■ ACTION ITEM ■
Send back all of the data, word for word.

(DATA SUPPLIED Opens)

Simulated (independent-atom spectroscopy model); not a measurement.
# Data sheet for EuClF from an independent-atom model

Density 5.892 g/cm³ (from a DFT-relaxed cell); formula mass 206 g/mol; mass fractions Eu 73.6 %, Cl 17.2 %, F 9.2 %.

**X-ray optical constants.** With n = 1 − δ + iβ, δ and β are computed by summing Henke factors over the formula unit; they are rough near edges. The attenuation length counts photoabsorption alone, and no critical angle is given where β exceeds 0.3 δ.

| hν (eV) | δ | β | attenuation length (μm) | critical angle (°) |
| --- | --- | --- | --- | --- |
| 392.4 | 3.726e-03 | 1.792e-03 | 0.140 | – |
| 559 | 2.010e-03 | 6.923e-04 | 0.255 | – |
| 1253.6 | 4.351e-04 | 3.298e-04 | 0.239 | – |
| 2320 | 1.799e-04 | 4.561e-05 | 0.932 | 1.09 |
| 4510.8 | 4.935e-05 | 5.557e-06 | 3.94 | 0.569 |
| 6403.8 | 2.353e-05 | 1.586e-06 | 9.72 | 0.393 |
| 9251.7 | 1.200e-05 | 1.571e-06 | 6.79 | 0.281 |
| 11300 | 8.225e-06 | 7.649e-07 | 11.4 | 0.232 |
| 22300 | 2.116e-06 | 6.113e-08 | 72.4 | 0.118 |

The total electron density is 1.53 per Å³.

(DATA SUPPLIED Closes)

■ EXERCISE OUTPUT ■
Simulated (independent-atom spectroscopy model); not a measurement.
# Data sheet for EuClF from an independent-atom model

Density 5.892 g/cm³ (from a DFT-relaxed cell); formula mass 206 g/mol; mass fractions Eu 73.6 %, Cl 17.2 %, F 9.2 %.

**X-ray optical constants.** With n = 1 − δ + iβ, δ and β are computed by summing Henke factors over the formula unit; they are rough near edges. The attenuation length counts photoabsorption alone, and no critical angle is given where β exceeds 0.3 δ.

| hν (eV) | δ | β | attenuation length (μm) | critical angle (°) |
| --- | --- | --- | --- | --- |
| 392.4 | 3.726e-03 | 1.792e-03 | 0.140 | – |
| 559 | 2.010e-03 | 6.923e-04 | 0.255 | – |
| 1253.6 | 4.351e-04 | 3.298e-04 | 0.239 | – |
| 2320 | 1.799e-04 | 4.561e-05 | 0.932 | 1.09 |
| 4510.8 | 4.935e-05 | 5.557e-06 | 3.94 | 0.569 |
| 6403.8 | 2.353e-05 | 1.586e-06 | 9.72 | 0.393 |
| 9251.7 | 1.200e-05 | 1.571e-06 | 6.79 | 0.281 |
| 11300 | 8.225e-06 | 7.649e-07 | 11.4 | 0.232 |
| 22300 | 2.116e-06 | 6.113e-08 | 72.4 | 0.118 |

The total electron density is 1.53 per Å³.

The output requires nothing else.